:: Material supplied

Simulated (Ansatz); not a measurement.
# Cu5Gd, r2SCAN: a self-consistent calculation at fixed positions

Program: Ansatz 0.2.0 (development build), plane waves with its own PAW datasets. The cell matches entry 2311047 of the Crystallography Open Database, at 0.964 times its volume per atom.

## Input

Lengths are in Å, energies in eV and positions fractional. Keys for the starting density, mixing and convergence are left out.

::::

- **Work request**
Repeat the whole listing above exactly.

- **Exercise response**
Simulated (Ansatz); not a measurement.
# Cu5Gd, r2SCAN: a self-consistent calculation at fixed positions

Program: Ansatz 0.2.0 (development build), plane waves with its own PAW datasets. The cell matches entry 2311047 of the Crystallography Open Database, at 0.964 times its volume per atom.

## Input

Lengths are in Å, energies in eV and positions fractional. Keys for the starting density, mixing and convergence are left out.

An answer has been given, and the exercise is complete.